Content starts
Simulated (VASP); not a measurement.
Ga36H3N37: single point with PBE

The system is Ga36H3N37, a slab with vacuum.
Content ends

_Requirement_:
Give the entries again exactly, every one.

_Task solution_:
Simulated (VASP); not a measurement.
Ga36H3N37: single point with PBE

The system is Ga36H3N37, a slab with vacuum.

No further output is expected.